• **Assigned task**
Please return, with no alterations, the lines below from the very first through the one that contains "Q: Does it have a gap?".

• **Material provided**
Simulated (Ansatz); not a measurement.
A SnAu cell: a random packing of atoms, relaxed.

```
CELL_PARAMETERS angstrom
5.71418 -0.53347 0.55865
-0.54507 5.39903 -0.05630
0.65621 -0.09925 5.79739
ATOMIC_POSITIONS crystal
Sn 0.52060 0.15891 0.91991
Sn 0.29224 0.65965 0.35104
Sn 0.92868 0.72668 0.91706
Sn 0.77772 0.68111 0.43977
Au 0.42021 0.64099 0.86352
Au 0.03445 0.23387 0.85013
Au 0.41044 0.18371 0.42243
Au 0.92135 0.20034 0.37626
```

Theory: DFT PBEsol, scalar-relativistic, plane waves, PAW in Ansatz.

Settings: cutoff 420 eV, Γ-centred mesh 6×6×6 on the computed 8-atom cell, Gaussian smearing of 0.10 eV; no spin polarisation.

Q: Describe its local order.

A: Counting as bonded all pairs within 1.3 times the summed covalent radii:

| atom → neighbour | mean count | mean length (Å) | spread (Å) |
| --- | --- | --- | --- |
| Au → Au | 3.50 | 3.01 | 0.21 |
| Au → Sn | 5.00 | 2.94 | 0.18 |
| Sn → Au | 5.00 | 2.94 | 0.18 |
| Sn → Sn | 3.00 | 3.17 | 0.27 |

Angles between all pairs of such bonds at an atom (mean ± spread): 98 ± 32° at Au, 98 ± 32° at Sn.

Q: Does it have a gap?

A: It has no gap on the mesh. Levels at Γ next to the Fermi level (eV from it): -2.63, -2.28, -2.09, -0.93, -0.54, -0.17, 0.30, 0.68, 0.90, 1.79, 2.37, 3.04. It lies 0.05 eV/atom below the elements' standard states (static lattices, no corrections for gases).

• **Written solution**
Simulated (Ansatz); not a measurement.
A SnAu cell: a random packing of atoms, relaxed.

```
CELL_PARAMETERS angstrom
5.71418 -0.53347 0.55865
-0.54507 5.39903 -0.05630
0.65621 -0.09925 5.79739
ATOMIC_POSITIONS crystal
Sn 0.52060 0.15891 0.91991
Sn 0.29224 0.65965 0.35104
Sn 0.92868 0.72668 0.91706
Sn 0.77772 0.68111 0.43977
Au 0.42021 0.64099 0.86352
Au 0.03445 0.23387 0.85013
Au 0.41044 0.18371 0.42243
Au 0.92135 0.20034 0.37626
```

Theory: DFT PBEsol, scalar-relativistic, plane waves, PAW in Ansatz.

Settings: cutoff 420 eV, Γ-centred mesh 6×6×6 on the computed 8-atom cell, Gaussian smearing of 0.10 eV; no spin polarisation.

Q: Describe its local order.

A: Counting as bonded all pairs within 1.3 times the summed covalent radii:

| atom → neighbour | mean count | mean length (Å) | spread (Å) |
| --- | --- | --- | --- |
| Au → Au | 3.50 | 3.01 | 0.21 |
| Au → Sn | 5.00 | 2.94 | 0.18 |
| Sn → Au | 5.00 | 2.94 | 0.18 |
| Sn → Sn | 3.00 | 3.17 | 0.27 |

Angles between all pairs of such bonds at an atom (mean ± spread): 98 ± 32° at Au, 98 ± 32° at Sn.

Q: Does it have a gap?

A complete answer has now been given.